══════
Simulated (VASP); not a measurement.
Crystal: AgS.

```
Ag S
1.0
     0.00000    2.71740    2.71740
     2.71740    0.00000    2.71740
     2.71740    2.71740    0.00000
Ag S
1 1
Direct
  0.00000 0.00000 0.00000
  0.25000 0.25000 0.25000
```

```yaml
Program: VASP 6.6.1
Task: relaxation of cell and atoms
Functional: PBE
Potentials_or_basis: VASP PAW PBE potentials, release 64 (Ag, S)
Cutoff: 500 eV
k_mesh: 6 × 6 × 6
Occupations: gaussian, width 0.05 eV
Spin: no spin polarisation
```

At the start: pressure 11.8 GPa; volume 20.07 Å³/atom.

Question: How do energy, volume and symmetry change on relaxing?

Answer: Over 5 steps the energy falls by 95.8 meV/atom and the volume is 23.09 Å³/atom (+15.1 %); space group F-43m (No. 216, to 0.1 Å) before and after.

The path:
══════

ASSIGNMENT.
Set down, exactly as written, each line of the data from its opening line through the one containing "Answer: Over 5". Output nothing more.

EXPECTED ANSWER.
Simulated (VASP); not a measurement.
Crystal: AgS.

```
Ag S
1.0
     0.00000    2.71740    2.71740
     2.71740    0.00000    2.71740
     2.71740    2.71740    0.00000
Ag S
1 1
Direct
  0.00000 0.00000 0.00000
  0.25000 0.25000 0.25000
```

```yaml
Program: VASP 6.6.1
Task: relaxation of cell and atoms
Functional: PBE
Potentials_or_basis: VASP PAW PBE potentials, release 64 (Ag, S)
Cutoff: 500 eV
k_mesh: 6 × 6 × 6
Occupations: gaussian, width 0.05 eV
Spin: no spin polarisation
```

At the start: pressure 11.8 GPa; volume 20.07 Å³/atom.

Question: How do energy, volume and symmetry change on relaxing?

Answer: Over 5 steps the energy falls by 95.8 meV/atom and the volume is 23.09 Å³/atom (+15.1 %); space group F-43m (No. 216, to 0.1 Å) before and after.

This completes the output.